* RECORDS SUPPLIED
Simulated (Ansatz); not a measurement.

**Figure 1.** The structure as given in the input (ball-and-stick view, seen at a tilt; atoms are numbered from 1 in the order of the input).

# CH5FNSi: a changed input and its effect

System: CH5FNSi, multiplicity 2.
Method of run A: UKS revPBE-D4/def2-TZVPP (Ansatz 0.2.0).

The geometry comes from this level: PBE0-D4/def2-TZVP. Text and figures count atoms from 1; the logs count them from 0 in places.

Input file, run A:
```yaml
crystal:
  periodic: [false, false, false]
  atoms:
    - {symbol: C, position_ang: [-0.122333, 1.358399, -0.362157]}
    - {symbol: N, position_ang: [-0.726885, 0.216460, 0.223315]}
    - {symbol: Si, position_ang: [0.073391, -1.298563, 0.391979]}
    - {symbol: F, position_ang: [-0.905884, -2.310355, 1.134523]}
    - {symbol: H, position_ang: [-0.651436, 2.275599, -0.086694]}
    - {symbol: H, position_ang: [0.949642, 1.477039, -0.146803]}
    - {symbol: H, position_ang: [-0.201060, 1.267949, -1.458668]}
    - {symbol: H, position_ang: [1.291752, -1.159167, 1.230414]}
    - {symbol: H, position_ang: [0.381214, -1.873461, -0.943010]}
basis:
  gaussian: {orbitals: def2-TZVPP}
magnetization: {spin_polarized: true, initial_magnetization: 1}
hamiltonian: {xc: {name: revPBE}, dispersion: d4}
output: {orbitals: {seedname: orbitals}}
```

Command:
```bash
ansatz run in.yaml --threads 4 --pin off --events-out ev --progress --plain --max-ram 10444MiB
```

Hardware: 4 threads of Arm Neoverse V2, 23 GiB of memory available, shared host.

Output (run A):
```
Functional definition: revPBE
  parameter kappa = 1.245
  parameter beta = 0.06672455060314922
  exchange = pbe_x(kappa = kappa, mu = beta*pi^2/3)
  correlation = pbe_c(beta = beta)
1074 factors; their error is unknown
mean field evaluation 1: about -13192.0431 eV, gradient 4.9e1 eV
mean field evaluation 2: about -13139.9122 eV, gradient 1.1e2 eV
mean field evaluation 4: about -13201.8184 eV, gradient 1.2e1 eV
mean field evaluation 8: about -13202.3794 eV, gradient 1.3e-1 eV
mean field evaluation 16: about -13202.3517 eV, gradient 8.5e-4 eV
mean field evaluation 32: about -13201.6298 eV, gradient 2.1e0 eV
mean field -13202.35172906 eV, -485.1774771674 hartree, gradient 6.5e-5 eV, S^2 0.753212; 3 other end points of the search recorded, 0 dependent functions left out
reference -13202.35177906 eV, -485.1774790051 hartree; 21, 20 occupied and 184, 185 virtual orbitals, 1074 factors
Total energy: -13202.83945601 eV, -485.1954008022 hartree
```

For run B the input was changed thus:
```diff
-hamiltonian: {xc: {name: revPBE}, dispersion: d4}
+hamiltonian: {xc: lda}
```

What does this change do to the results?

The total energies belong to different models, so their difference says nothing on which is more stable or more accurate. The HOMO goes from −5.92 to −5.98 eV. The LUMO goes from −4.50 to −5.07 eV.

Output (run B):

* REQUIREMENT
The lines above from the one with "What does this change do to the results?" through the one with "The total energies" are to be duplicated exactly, ends included, with nothing added.

* RESPONSE
What does this change do to the results?

The total energies belong to different models, so their difference says nothing on which is more stable or more accurate. The HOMO goes from −5.92 to −5.98 eV. The LUMO goes from −4.50 to −5.07 eV.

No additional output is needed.